WORK ITEM — Print the listing exactly, but only as far as the line containing "Surface: beta-cristobalite SiO2(111)". The first line and that line are both included.

(DATASET CONTENT begins)

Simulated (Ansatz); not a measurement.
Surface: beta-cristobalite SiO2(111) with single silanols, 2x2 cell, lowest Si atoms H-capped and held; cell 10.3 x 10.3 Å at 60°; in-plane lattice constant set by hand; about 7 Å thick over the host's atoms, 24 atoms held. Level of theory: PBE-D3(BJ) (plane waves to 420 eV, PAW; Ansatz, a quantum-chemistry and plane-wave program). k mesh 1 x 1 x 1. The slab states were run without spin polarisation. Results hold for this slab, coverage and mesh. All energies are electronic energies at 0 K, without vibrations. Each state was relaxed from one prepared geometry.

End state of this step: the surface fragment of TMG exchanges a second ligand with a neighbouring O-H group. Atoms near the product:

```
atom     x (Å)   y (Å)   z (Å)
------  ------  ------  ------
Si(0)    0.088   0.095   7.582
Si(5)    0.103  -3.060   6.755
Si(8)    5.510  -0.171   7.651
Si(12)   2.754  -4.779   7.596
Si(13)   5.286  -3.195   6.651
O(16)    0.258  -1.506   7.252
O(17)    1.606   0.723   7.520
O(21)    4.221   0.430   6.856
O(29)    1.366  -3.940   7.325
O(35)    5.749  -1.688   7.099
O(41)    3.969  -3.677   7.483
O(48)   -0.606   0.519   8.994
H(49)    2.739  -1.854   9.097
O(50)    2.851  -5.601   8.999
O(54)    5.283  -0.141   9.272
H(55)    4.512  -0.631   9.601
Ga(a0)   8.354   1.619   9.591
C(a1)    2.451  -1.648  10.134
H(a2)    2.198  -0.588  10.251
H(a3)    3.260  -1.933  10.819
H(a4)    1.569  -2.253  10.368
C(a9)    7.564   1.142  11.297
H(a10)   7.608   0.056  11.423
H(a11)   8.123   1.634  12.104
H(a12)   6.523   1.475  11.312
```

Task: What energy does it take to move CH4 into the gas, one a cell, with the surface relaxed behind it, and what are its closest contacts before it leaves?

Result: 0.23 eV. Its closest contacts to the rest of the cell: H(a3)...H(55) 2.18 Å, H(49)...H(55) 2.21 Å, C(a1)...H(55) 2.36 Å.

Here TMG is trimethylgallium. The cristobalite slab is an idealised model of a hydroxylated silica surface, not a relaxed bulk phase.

(DATASET CONTENT ends)

TASK ANSWER —
Simulated (Ansatz); not a measurement.
Surface: beta-cristobalite SiO2(111) with single silanols, 2x2 cell, lowest Si atoms H-capped and held; cell 10.3 x 10.3 Å at 60°; in-plane lattice constant set by hand; about 7 Å thick over the host's atoms, 24 atoms held. Level of theory: PBE-D3(BJ) (plane waves to 420 eV, PAW; Ansatz, a quantum-chemistry and plane-wave program). k mesh 1 x 1 x 1. The slab states were run without spin polarisation. Results hold for this slab, coverage and mesh. All energies are electronic energies at 0 K, without vibrations. Each state was relaxed from one prepared geometry.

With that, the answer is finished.